(Task item):
In the listing below, find the line with "Potentials or basis: VASP", then repeat exactly every line from the top through that one.

========================================================================

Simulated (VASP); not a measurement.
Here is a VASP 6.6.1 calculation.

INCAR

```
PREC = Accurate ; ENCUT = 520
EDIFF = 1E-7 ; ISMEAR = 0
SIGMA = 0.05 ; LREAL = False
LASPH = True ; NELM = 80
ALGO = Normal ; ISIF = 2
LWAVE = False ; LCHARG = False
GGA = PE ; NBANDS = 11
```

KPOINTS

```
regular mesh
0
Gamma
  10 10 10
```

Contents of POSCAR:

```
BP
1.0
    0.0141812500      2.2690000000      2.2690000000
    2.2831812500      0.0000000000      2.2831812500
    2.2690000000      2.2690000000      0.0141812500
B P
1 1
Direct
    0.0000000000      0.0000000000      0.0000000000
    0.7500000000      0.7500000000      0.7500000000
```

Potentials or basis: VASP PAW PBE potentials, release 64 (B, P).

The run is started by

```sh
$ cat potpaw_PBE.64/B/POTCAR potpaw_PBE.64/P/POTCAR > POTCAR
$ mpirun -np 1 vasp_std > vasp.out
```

========================================================================

(Task response):
Simulated (VASP); not a measurement.
Here is a VASP 6.6.1 calculation.

INCAR

```
PREC = Accurate ; ENCUT = 520
EDIFF = 1E-7 ; ISMEAR = 0
SIGMA = 0.05 ; LREAL = False
LASPH = True ; NELM = 80
ALGO = Normal ; ISIF = 2
LWAVE = False ; LCHARG = False
GGA = PE ; NBANDS = 11
```

KPOINTS

```
regular mesh
0
Gamma
  10 10 10
```

Contents of POSCAR:

```
BP
1.0
    0.0141812500      2.2690000000      2.2690000000
    2.2831812500      0.0000000000      2.2831812500
    2.2690000000      2.2690000000      0.0141812500
B P
1 1
Direct
    0.0000000000      0.0000000000      0.0000000000
    0.7500000000      0.7500000000      0.7500000000
```

Potentials or basis: VASP PAW PBE potentials, release 64 (B, P).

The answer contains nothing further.